Starting at the first line of the data below, repeat each line word for word up to and including the line with "# Bands of ZrC".

(Beginning of Data for review)
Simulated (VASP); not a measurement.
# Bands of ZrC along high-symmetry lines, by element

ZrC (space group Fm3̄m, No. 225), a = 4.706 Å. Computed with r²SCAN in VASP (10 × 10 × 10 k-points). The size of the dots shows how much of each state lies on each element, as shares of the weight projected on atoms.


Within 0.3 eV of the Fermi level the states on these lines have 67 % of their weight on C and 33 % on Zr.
(End of Data for review)

_Written solution_.
Simulated (VASP); not a measurement.
# Bands of ZrC along high-symmetry lines, by element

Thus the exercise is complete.